## SOURCE MATERIAL
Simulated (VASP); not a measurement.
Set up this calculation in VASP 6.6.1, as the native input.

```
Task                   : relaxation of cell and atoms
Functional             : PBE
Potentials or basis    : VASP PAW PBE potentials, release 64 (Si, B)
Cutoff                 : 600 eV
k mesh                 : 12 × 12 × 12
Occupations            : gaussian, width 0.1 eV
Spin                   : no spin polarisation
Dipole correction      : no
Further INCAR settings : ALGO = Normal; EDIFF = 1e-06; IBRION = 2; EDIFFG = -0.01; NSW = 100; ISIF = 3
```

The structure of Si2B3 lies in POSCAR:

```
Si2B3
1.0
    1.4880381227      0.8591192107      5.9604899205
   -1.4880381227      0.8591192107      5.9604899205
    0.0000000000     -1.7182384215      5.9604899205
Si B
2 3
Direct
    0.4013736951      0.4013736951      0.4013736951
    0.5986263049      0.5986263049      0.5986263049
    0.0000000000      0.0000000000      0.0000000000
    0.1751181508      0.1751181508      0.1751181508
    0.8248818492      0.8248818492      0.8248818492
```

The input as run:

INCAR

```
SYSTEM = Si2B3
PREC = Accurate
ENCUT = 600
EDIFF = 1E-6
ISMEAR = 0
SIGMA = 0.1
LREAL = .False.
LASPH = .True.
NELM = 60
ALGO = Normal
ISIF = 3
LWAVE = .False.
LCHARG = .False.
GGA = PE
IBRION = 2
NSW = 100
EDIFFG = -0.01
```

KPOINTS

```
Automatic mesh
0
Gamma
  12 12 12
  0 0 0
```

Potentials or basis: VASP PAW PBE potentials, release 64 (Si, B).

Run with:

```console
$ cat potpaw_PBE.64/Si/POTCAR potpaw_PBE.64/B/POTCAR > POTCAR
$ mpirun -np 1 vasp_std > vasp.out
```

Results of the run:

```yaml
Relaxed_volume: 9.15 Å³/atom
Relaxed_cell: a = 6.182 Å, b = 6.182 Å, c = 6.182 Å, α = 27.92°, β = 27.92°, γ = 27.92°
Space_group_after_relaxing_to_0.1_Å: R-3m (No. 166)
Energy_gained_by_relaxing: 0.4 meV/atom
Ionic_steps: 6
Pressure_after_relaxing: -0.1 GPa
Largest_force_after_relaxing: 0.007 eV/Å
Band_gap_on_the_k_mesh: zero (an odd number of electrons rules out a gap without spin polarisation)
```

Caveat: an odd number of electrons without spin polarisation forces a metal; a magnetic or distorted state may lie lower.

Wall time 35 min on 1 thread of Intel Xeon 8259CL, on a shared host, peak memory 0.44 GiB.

## EXERCISE
Please return only the lines above, starting at the line that has "Potentials or basis: VASP" and ending at the line that has "Caveat: an odd", keeping both and leaving each one unchanged.

## WRITTEN REPLY
Potentials or basis: VASP PAW PBE potentials, release 64 (Si, B).

Run with:

```console
$ cat potpaw_PBE.64/Si/POTCAR potpaw_PBE.64/B/POTCAR > POTCAR
$ mpirun -np 1 vasp_std > vasp.out
```

Results of the run:

```yaml
Relaxed_volume: 9.15 Å³/atom
Relaxed_cell: a = 6.182 Å, b = 6.182 Å, c = 6.182 Å, α = 27.92°, β = 27.92°, γ = 27.92°
Space_group_after_relaxing_to_0.1_Å: R-3m (No. 166)
Energy_gained_by_relaxing: 0.4 meV/atom
Ionic_steps: 6
Pressure_after_relaxing: -0.1 GPa
Largest_force_after_relaxing: 0.007 eV/Å
Band_gap_on_the_k_mesh: zero (an odd number of electrons rules out a gap without spin polarisation)
```

Caveat: an odd number of electrons without spin polarisation forces a metal; a magnetic or distorted state may lie lower.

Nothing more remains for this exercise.